### Work instruction
Write out again, please, the records below from the first line to the line holding "# Ag2La2Sb4, a", inclusive, and nothing else.

========
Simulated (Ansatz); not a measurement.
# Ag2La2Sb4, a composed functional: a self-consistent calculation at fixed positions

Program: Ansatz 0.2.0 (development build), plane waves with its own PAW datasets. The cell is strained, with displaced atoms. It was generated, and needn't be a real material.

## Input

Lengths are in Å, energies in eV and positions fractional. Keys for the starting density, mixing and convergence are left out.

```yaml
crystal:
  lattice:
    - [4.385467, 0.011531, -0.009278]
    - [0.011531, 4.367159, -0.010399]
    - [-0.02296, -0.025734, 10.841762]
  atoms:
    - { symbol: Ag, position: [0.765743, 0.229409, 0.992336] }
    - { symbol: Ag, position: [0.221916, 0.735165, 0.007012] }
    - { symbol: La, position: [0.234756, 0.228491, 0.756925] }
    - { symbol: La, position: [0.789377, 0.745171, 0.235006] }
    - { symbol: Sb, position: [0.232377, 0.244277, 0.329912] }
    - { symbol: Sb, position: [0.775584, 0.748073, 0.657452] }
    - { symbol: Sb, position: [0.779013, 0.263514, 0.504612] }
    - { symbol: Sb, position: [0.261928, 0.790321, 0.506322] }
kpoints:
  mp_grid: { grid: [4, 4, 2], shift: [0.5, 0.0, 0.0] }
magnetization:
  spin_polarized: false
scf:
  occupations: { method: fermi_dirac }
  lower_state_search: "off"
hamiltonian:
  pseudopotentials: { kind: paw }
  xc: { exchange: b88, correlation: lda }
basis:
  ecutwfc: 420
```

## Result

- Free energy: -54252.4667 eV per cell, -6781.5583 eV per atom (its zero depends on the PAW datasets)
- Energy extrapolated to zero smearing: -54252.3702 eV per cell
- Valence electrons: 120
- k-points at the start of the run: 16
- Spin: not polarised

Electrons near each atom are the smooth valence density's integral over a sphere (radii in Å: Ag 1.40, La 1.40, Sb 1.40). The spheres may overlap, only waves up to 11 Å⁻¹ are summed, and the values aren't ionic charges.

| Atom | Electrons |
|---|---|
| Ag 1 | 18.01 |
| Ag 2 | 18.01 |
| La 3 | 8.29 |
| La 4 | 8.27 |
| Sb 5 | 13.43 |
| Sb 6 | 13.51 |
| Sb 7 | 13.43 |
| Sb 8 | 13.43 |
========

### Your solution
Simulated (Ansatz); not a measurement.
# Ag2La2Sb4, a composed functional: a self-consistent calculation at fixed positions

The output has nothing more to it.